ACTIVITY:
The expected result is the material below, reproduced exactly from its first line through the line containing "31.2 | 0.25 |".

-- -- --

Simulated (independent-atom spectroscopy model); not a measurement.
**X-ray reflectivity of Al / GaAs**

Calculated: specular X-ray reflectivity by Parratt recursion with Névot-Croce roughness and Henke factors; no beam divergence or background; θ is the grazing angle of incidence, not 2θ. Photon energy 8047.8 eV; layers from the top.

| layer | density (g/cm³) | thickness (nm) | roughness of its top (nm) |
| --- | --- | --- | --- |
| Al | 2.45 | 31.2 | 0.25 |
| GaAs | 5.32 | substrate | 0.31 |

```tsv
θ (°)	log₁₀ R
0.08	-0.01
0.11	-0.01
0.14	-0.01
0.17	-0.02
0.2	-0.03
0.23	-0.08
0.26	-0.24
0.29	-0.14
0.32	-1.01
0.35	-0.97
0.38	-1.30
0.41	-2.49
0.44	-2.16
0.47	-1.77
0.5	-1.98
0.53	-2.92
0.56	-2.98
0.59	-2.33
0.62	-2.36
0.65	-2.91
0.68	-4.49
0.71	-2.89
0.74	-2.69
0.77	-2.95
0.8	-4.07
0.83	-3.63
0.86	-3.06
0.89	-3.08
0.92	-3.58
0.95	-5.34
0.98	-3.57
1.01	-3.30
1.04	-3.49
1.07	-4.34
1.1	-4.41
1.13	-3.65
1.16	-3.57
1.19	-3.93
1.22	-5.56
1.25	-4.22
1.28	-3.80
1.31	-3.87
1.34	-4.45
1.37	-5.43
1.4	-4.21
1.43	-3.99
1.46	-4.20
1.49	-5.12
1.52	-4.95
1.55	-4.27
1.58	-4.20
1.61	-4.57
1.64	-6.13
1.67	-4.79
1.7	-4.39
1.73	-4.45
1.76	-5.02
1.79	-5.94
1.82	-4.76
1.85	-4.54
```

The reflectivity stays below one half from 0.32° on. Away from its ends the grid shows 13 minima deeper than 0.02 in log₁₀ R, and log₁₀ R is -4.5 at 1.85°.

-- -- --

ANSWER SPACE:
Simulated (independent-atom spectroscopy model); not a measurement.
**X-ray reflectivity of Al / GaAs**

Calculated: specular X-ray reflectivity by Parratt recursion with Névot-Croce roughness and Henke factors; no beam divergence or background; θ is the grazing angle of incidence, not 2θ. Photon energy 8047.8 eV; layers from the top.

| layer | density (g/cm³) | thickness (nm) | roughness of its top (nm) |
| --- | --- | --- | --- |
| Al | 2.45 | 31.2 | 0.25 |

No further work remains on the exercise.